• [WORK TASK]
The only acceptable output is every entry, printed exactly.

SOURCE DATA section start

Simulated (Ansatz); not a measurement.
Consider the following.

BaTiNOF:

SOURCE DATA section end

• [RESPONSE AREA]
Simulated (Ansatz); not a measurement.
Consider the following.

BaTiNOF:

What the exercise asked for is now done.